**WORK ITEM:**
Each line from the beginning of the entries below through the line that includes "What infrared bands" must be returned exactly as given.

**SUPPLIED MATERIAL:**

-=-=-

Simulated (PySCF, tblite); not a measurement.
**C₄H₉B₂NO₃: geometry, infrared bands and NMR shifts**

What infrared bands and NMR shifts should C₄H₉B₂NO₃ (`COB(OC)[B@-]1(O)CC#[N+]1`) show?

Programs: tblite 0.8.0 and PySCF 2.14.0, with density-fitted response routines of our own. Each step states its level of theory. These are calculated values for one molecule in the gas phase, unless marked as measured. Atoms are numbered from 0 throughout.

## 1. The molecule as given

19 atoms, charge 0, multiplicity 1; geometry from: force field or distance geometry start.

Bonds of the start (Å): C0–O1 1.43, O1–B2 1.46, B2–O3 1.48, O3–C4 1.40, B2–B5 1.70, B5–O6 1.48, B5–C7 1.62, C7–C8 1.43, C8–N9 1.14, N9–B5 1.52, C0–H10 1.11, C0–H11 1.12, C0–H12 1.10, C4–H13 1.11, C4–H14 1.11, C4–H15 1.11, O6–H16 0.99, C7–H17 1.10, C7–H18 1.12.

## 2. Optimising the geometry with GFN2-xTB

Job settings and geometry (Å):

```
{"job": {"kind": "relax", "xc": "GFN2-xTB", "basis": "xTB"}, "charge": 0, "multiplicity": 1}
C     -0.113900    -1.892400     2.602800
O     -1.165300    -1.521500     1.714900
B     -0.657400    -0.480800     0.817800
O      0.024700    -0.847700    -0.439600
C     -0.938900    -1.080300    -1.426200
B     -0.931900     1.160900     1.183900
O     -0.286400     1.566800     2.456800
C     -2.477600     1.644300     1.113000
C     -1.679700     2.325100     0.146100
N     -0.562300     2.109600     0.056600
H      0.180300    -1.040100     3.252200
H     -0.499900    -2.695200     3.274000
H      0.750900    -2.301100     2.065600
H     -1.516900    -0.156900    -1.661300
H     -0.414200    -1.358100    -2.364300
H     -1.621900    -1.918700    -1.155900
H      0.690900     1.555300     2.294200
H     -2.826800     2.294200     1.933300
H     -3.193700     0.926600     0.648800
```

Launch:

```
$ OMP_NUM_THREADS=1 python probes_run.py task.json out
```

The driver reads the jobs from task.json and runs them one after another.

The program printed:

-=-=-

**WRITTEN ANSWER:**
Simulated (PySCF, tblite); not a measurement.
**C₄H₉B₂NO₃: geometry, infrared bands and NMR shifts**

What infrared bands and NMR shifts should C₄H₉B₂NO₃ (`COB(OC)[B@-]1(O)CC#[N+]1`) show?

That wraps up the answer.